WORK TASK: Nothing in the entries may be altered; copy them all exactly.

DATA SUPPLIED:
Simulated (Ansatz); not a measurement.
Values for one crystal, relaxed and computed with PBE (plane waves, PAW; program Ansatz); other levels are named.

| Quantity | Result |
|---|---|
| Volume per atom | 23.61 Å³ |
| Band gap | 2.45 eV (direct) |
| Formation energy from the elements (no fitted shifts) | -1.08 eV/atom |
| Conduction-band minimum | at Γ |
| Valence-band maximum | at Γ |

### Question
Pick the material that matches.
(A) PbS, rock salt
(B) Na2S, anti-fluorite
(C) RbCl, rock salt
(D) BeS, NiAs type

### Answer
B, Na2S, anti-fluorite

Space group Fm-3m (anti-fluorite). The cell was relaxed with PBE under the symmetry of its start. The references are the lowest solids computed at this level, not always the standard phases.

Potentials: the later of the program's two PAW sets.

PROBLEM SOLUTION:
Simulated (Ansatz); not a measurement.
Values for one crystal, relaxed and computed with PBE (plane waves, PAW; program Ansatz); other levels are named.

| Quantity | Result |
|---|---|
| Volume per atom | 23.61 Å³ |
| Band gap | 2.45 eV (direct) |
| Formation energy from the elements (no fitted shifts) | -1.08 eV/atom |
| Conduction-band minimum | at Γ |
| Valence-band maximum | at Γ |

### Question
Pick the material that matches.
(A) PbS, rock salt
(B) Na2S, anti-fluorite
(C) RbCl, rock salt
(D) BeS, NiAs type

### Answer
B, Na2S, anti-fluorite

Space group Fm-3m (anti-fluorite). The cell was relaxed with PBE under the symmetry of its start. The references are the lowest solids computed at this level, not always the standard phases.

Potentials: the later of the program's two PAW sets.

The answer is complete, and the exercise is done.